- Opening Delimiter -

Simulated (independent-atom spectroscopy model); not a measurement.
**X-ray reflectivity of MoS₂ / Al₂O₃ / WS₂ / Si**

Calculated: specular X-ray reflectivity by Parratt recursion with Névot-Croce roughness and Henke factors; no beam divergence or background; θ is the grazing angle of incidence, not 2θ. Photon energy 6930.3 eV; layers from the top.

- Closing Delimiter -

TASK ITEM: Print the material once more, exactly as it appears.

ANSWER AREA:
Simulated (independent-atom spectroscopy model); not a measurement.
**X-ray reflectivity of MoS₂ / Al₂O₃ / WS₂ / Si**

Calculated: specular X-ray reflectivity by Parratt recursion with Névot-Croce roughness and Henke factors; no beam divergence or background; θ is the grazing angle of incidence, not 2θ. Photon energy 6930.3 eV; layers from the top.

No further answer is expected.